### [ACTIVITY]
Stop after the line that contains "At the start: pressure"; until then, restate each line of the entries word for word from the very first.

### [PROVIDED MATERIAL]
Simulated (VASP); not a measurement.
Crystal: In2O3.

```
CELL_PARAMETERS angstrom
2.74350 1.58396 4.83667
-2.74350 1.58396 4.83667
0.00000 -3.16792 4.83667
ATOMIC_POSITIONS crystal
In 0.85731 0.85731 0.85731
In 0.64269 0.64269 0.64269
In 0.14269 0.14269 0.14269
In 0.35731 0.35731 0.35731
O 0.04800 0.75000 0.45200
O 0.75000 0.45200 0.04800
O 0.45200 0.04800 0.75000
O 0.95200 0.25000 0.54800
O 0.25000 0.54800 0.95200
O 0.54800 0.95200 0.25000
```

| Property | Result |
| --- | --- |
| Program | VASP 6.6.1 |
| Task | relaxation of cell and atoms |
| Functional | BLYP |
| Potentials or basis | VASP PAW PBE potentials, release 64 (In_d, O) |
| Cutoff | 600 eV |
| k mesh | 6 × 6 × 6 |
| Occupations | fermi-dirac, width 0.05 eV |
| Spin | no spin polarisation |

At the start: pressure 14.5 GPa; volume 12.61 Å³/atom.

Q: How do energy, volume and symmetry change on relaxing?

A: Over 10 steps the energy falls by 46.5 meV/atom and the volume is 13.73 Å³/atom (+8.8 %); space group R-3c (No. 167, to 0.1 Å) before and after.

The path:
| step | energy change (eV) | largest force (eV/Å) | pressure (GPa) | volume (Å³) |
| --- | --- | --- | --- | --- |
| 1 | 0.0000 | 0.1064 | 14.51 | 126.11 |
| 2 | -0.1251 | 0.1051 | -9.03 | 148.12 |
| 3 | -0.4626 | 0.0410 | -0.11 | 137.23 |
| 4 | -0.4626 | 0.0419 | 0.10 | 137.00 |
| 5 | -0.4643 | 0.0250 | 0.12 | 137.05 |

### [PROBLEM SOLUTION]
Simulated (VASP); not a measurement.
Crystal: In2O3.

```
CELL_PARAMETERS angstrom
2.74350 1.58396 4.83667
-2.74350 1.58396 4.83667
0.00000 -3.16792 4.83667
ATOMIC_POSITIONS crystal
In 0.85731 0.85731 0.85731
In 0.64269 0.64269 0.64269
In 0.14269 0.14269 0.14269
In 0.35731 0.35731 0.35731
O 0.04800 0.75000 0.45200
O 0.75000 0.45200 0.04800
O 0.45200 0.04800 0.75000
O 0.95200 0.25000 0.54800
O 0.25000 0.54800 0.95200
O 0.54800 0.95200 0.25000
```

| Property | Result |
| --- | --- |
| Program | VASP 6.6.1 |
| Task | relaxation of cell and atoms |
| Functional | BLYP |
| Potentials or basis | VASP PAW PBE potentials, release 64 (In_d, O) |
| Cutoff | 600 eV |
| k mesh | 6 × 6 × 6 |
| Occupations | fermi-dirac, width 0.05 eV |
| Spin | no spin polarisation |

At the start: pressure 14.5 GPa; volume 12.61 Å³/atom.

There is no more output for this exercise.